### Required action
Transcribe only the lines between the first line of the records and the line containing "- largest force: 0.347 eV/Å", inclusive, exactly as written.

### Records supplied
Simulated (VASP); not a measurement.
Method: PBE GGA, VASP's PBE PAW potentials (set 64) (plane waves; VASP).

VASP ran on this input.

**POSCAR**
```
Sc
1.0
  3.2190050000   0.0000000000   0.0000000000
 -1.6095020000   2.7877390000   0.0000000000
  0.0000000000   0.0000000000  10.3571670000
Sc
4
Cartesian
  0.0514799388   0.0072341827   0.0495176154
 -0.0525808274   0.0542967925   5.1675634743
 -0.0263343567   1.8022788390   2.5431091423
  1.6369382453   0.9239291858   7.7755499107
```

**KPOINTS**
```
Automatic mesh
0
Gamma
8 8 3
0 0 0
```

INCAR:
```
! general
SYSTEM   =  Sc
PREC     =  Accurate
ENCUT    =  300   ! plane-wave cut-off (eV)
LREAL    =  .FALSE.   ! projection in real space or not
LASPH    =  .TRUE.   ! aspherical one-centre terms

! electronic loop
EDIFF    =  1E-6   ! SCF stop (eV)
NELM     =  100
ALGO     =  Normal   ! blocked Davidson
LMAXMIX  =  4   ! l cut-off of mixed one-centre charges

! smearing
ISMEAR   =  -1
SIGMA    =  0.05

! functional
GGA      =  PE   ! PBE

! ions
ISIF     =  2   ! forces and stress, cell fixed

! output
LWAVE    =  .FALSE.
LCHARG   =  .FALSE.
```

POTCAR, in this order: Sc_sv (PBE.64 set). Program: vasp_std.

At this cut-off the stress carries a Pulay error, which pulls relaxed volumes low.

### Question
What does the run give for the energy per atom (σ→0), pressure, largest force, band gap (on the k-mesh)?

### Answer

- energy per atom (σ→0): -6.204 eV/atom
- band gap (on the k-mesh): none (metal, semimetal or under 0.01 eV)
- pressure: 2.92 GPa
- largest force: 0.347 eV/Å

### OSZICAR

### Result
Simulated (VASP); not a measurement.
Method: PBE GGA, VASP's PBE PAW potentials (set 64) (plane waves; VASP).

VASP ran on this input.

**POSCAR**
```
Sc
1.0
  3.2190050000   0.0000000000   0.0000000000
 -1.6095020000   2.7877390000   0.0000000000
  0.0000000000   0.0000000000  10.3571670000
Sc
4
Cartesian
  0.0514799388   0.0072341827   0.0495176154
 -0.0525808274   0.0542967925   5.1675634743
 -0.0263343567   1.8022788390   2.5431091423
  1.6369382453   0.9239291858   7.7755499107
```

**KPOINTS**
```
Automatic mesh
0
Gamma
8 8 3
0 0 0
```

INCAR:
```
! general
SYSTEM   =  Sc
PREC     =  Accurate
ENCUT    =  300   ! plane-wave cut-off (eV)
LREAL    =  .FALSE.   ! projection in real space or not
LASPH    =  .TRUE.   ! aspherical one-centre terms

! electronic loop
EDIFF    =  1E-6   ! SCF stop (eV)
NELM     =  100
ALGO     =  Normal   ! blocked Davidson
LMAXMIX  =  4   ! l cut-off of mixed one-centre charges

! smearing
ISMEAR   =  -1
SIGMA    =  0.05

! functional
GGA      =  PE   ! PBE

! ions
ISIF     =  2   ! forces and stress, cell fixed

! output
LWAVE    =  .FALSE.
LCHARG   =  .FALSE.
```

POTCAR, in this order: Sc_sv (PBE.64 set). Program: vasp_std.

At this cut-off the stress carries a Pulay error, which pulls relaxed volumes low.

### Question
What does the run give for the energy per atom (σ→0), pressure, largest force, band gap (on the k-mesh)?

### Answer

- energy per atom (σ→0): -6.204 eV/atom
- band gap (on the k-mesh): none (metal, semimetal or under 0.01 eV)
- pressure: 2.92 GPa
- largest force: 0.347 eV/Å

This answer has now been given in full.